> **Work item**: Look below for the line holding "allowed: 0.001 eV/atom" and the line holding "Task: What does". Transcribe exactly those lines and all lines between them, nothing more.

------------------------------------
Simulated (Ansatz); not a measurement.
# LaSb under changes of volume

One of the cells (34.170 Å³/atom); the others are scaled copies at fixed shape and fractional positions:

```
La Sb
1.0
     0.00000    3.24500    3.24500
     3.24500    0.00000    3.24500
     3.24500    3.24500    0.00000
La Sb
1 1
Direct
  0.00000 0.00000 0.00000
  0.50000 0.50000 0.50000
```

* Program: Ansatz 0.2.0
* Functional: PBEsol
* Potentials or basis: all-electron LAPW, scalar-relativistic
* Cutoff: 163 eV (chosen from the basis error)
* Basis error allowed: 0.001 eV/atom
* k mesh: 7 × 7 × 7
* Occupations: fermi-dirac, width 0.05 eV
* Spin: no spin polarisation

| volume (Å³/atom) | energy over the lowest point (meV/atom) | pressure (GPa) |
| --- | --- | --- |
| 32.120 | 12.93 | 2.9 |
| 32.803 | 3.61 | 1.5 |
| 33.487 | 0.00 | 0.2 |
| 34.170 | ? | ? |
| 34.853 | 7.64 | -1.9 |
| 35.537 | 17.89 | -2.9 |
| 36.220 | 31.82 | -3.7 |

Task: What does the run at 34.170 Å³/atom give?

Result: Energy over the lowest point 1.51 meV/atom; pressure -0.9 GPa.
------------------------------------

> **Written solution**:
* Basis error allowed: 0.001 eV/atom
* k mesh: 7 × 7 × 7
* Occupations: fermi-dirac, width 0.05 eV
* Spin: no spin polarisation

| volume (Å³/atom) | energy over the lowest point (meV/atom) | pressure (GPa) |
| --- | --- | --- |
| 32.120 | 12.93 | 2.9 |
| 32.803 | 3.61 | 1.5 |
| 33.487 | 0.00 | 0.2 |
| 34.170 | ? | ? |
| 34.853 | 7.64 | -1.9 |
| 35.537 | 17.89 | -2.9 |
| 36.220 | 31.82 | -3.7 |

Task: What does the run at 34.170 Å³/atom give?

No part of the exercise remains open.